WORK ITEM:
Only one span of the listing below is wanted: the lines from the one with "The start comes from a force field." through the one with "Summarise the run.", reproduced exactly, both ends kept.

GIVEN ENTRIES:
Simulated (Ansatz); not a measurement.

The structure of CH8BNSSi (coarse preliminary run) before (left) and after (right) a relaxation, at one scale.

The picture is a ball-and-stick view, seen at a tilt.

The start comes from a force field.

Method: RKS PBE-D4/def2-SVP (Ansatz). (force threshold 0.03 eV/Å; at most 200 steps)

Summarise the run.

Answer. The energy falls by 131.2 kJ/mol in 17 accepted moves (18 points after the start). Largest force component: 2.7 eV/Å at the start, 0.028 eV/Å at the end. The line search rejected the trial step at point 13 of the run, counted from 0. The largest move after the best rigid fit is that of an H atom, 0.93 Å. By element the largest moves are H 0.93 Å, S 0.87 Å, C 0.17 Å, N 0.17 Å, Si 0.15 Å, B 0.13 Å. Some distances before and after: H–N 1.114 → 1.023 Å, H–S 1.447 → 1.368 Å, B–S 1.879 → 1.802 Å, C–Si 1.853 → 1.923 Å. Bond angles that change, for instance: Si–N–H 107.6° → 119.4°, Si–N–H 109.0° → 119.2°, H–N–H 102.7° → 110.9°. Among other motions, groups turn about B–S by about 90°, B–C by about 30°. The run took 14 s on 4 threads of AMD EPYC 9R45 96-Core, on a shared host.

EXPECTED ANSWER:
The start comes from a force field.

Method: RKS PBE-D4/def2-SVP (Ansatz). (force threshold 0.03 eV/Å; at most 200 steps)

Summarise the run.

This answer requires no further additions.